What is expected is a word-for-word copy of all the entries.

### Extracted data
::::

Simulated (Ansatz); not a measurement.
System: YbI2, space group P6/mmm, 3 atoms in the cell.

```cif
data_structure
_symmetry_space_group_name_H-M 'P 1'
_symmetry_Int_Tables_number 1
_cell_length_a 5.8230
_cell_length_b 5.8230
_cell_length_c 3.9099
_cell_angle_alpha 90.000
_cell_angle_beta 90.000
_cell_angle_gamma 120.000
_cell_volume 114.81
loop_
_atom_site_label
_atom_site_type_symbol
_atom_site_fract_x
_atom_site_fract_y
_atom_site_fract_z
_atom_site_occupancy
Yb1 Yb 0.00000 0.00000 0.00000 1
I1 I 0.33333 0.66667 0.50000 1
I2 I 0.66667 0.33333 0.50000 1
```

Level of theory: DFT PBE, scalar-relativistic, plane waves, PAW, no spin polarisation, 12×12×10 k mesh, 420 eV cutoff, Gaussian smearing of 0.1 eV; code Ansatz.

::::

### Your response
Simulated (Ansatz); not a measurement.
System: YbI2, space group P6/mmm, 3 atoms in the cell.

```cif
data_structure
_symmetry_space_group_name_H-M 'P 1'
_symmetry_Int_Tables_number 1
_cell_length_a 5.8230
_cell_length_b 5.8230
_cell_length_c 3.9099
_cell_angle_alpha 90.000
_cell_angle_beta 90.000
_cell_angle_gamma 120.000
_cell_volume 114.81
loop_
_atom_site_label
_atom_site_type_symbol
_atom_site_fract_x
_atom_site_fract_y
_atom_site_fract_z
_atom_site_occupancy
Yb1 Yb 0.00000 0.00000 0.00000 1
I1 I 0.33333 0.66667 0.50000 1
I2 I 0.66667 0.33333 0.50000 1
```

Level of theory: DFT PBE, scalar-relativistic, plane waves, PAW, no spin polarisation, 12×12×10 k mesh, 420 eV cutoff, Gaussian smearing of 0.1 eV; code Ansatz.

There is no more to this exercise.